Data under study:
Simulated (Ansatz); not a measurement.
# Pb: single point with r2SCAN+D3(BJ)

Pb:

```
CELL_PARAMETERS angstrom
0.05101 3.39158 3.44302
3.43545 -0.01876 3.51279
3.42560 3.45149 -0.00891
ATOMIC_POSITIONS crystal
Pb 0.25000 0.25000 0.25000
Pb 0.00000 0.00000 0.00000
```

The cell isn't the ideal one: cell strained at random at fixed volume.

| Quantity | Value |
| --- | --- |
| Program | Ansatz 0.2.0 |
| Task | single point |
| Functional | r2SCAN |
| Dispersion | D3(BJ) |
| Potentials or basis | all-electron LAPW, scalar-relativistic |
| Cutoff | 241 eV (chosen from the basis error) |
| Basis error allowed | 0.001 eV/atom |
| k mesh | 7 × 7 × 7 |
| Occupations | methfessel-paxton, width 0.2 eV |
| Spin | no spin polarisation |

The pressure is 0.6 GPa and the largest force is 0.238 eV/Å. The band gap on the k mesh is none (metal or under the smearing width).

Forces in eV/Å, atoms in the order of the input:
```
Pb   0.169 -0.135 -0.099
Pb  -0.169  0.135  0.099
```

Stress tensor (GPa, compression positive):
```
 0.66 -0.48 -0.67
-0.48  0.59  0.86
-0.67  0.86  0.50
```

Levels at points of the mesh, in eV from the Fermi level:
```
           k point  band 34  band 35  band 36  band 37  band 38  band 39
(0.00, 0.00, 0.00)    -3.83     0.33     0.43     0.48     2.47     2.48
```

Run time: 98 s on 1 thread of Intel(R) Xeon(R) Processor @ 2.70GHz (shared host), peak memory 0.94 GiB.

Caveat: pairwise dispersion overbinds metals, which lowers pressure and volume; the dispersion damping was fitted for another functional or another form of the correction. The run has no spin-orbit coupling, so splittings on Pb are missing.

Exercise:
The required output is every line above from the one with "basis error) |" down to the one with "spin polarisation |", restated word for word, ends included.

Answer space:
| Cutoff | 241 eV (chosen from the basis error) |
| Basis error allowed | 0.001 eV/atom |
| k mesh | 7 × 7 × 7 |
| Occupations | methfessel-paxton, width 0.2 eV |
| Spin | no spin polarisation |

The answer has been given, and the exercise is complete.